Of all the lines below, output only those starting at the one with "Functional | LDA |" and ending at the one with "Caveat: the cell", both ends included, exactly as written.

INFORMATION GIVEN below:

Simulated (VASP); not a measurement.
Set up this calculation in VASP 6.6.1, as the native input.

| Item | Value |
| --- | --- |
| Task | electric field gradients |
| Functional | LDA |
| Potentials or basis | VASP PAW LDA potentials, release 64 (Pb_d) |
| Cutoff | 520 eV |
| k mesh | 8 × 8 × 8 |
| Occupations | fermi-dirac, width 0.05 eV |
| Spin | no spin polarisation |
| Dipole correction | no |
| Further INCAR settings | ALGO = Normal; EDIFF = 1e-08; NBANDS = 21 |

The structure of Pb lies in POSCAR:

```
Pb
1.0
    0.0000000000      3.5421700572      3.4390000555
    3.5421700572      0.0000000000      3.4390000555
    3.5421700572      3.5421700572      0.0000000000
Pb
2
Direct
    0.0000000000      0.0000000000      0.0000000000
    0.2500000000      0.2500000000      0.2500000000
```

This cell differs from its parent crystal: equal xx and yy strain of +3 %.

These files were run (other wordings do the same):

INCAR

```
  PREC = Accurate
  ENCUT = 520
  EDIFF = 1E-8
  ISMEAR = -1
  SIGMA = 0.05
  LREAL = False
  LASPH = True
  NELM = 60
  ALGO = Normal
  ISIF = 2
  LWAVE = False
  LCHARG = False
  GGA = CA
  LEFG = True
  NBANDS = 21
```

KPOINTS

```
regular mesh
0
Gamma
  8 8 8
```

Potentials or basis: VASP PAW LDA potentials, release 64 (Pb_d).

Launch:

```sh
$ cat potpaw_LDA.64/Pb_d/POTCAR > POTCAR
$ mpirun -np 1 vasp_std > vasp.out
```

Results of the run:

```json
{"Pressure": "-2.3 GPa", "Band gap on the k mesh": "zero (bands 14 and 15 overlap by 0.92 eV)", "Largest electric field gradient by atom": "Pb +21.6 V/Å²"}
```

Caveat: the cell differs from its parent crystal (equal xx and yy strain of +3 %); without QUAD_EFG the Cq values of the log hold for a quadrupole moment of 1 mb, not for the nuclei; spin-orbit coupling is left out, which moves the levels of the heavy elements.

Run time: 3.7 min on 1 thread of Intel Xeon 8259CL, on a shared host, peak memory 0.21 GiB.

End of INFORMATION GIVEN.

#### WRITTEN REPLY:
| Functional | LDA |
| Potentials or basis | VASP PAW LDA potentials, release 64 (Pb_d) |
| Cutoff | 520 eV |
| k mesh | 8 × 8 × 8 |
| Occupations | fermi-dirac, width 0.05 eV |
| Spin | no spin polarisation |
| Dipole correction | no |
| Further INCAR settings | ALGO = Normal; EDIFF = 1e-08; NBANDS = 21 |

The structure of Pb lies in POSCAR:

```
Pb
1.0
    0.0000000000      3.5421700572      3.4390000555
    3.5421700572      0.0000000000      3.4390000555
    3.5421700572      3.5421700572      0.0000000000
Pb
2
Direct
    0.0000000000      0.0000000000      0.0000000000
    0.2500000000      0.2500000000      0.2500000000
```

This cell differs from its parent crystal: equal xx and yy strain of +3 %.

These files were run (other wordings do the same):

INCAR

```
  PREC = Accurate
  ENCUT = 520
  EDIFF = 1E-8
  ISMEAR = -1
  SIGMA = 0.05
  LREAL = False
  LASPH = True
  NELM = 60
  ALGO = Normal
  ISIF = 2
  LWAVE = False
  LCHARG = False
  GGA = CA
  LEFG = True
  NBANDS = 21
```

KPOINTS

```
regular mesh
0
Gamma
  8 8 8
```

Potentials or basis: VASP PAW LDA potentials, release 64 (Pb_d).

Launch:

```sh
$ cat potpaw_LDA.64/Pb_d/POTCAR > POTCAR
$ mpirun -np 1 vasp_std > vasp.out
```

Results of the run:

```json
{"Pressure": "-2.3 GPa", "Band gap on the k mesh": "zero (bands 14 and 15 overlap by 0.92 eV)", "Largest electric field gradient by atom": "Pb +21.6 V/Å²"}
```

Caveat: the cell differs from its parent crystal (equal xx and yy strain of +3 %); without QUAD_EFG the Cq values of the log hold for a quadrupole moment of 1 mb, not for the nuclei; spin-orbit coupling is left out, which moves the levels of the heavy elements.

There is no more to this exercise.